» **TASK ITEM**
Two lines in the data below mark the range: the one with "H 2 | 0.74 |" and the one with "H 8 | 0.73 |". Return both, along with every line between them, exactly.

» **PROVIDED DATA**
**********
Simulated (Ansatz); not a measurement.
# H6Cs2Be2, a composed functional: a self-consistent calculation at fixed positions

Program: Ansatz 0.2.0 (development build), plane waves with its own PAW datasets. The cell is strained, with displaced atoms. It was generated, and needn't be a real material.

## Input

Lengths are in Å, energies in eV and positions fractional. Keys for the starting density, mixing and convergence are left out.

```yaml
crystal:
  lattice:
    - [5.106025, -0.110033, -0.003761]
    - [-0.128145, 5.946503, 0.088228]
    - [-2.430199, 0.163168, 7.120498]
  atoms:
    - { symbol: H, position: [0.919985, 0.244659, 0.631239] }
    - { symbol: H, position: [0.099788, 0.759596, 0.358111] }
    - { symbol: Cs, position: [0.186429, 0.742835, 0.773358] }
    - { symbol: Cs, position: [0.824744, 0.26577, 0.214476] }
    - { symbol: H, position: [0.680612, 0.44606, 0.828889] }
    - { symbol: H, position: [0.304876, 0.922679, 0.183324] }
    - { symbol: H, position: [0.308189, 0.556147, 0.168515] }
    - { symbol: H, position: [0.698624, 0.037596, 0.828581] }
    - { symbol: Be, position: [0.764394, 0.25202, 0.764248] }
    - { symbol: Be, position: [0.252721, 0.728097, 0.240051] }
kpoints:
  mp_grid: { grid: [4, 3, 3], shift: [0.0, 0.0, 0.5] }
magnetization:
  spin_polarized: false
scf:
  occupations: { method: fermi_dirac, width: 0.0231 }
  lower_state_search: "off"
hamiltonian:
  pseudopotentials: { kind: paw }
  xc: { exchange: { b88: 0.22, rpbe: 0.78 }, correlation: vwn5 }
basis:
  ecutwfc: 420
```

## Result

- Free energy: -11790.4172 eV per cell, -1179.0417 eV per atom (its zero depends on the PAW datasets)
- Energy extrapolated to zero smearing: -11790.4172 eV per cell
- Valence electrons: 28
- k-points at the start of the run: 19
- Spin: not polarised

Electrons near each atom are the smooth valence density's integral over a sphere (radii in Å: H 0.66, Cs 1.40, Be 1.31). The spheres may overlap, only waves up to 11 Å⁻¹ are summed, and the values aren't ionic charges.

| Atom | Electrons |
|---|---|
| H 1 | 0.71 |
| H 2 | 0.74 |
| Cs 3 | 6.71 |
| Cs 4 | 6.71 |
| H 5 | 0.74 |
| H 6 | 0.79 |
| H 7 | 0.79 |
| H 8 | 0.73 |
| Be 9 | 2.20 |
**********

» **TASK OUTPUT**
| H 2 | 0.74 |
| Cs 3 | 6.71 |
| Cs 4 | 6.71 |
| H 5 | 0.74 |
| H 6 | 0.79 |
| H 7 | 0.79 |
| H 8 | 0.73 |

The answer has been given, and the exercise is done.